REQUIRED ACTION = Everything from the first line of the entries below through the line holding "The (100) slab" must be printed exactly as written.

◆ ◆ ◆ ◆ ◆ ◆ ◆

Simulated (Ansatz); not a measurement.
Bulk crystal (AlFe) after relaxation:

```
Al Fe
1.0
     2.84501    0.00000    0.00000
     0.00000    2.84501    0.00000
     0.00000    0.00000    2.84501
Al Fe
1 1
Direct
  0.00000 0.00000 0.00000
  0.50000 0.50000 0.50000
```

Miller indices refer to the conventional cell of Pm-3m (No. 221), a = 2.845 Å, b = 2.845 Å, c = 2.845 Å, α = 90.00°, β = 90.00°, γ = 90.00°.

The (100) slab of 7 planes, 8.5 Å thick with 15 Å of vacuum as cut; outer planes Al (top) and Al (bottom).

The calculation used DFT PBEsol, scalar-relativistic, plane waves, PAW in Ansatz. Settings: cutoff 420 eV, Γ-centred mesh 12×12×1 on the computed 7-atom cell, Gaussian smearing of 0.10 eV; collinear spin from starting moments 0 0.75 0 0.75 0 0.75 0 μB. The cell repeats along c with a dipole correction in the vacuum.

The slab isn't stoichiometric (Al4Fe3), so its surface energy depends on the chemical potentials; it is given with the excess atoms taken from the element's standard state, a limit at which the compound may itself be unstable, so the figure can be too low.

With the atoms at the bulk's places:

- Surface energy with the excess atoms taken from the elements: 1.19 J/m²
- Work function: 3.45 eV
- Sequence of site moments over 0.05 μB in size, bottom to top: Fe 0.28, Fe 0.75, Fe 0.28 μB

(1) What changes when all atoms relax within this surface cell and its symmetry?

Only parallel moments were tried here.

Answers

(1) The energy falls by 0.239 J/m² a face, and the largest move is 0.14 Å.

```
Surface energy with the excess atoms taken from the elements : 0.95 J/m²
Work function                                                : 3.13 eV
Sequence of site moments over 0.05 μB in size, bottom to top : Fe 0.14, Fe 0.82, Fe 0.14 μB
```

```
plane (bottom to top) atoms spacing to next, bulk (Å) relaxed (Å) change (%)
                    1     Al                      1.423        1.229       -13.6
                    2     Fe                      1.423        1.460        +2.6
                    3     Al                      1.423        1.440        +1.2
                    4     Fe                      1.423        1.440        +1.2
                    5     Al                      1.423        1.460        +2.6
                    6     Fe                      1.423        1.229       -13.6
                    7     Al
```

◆ ◆ ◆ ◆ ◆ ◆ ◆

ANSWER SPACE =
Simulated (Ansatz); not a measurement.
Bulk crystal (AlFe) after relaxation:

```
Al Fe
1.0
     2.84501    0.00000    0.00000
     0.00000    2.84501    0.00000
     0.00000    0.00000    2.84501
Al Fe
1 1
Direct
  0.00000 0.00000 0.00000
  0.50000 0.50000 0.50000
```

Miller indices refer to the conventional cell of Pm-3m (No. 221), a = 2.845 Å, b = 2.845 Å, c = 2.845 Å, α = 90.00°, β = 90.00°, γ = 90.00°.

The (100) slab of 7 planes, 8.5 Å thick with 15 Å of vacuum as cut; outer planes Al (top) and Al (bottom).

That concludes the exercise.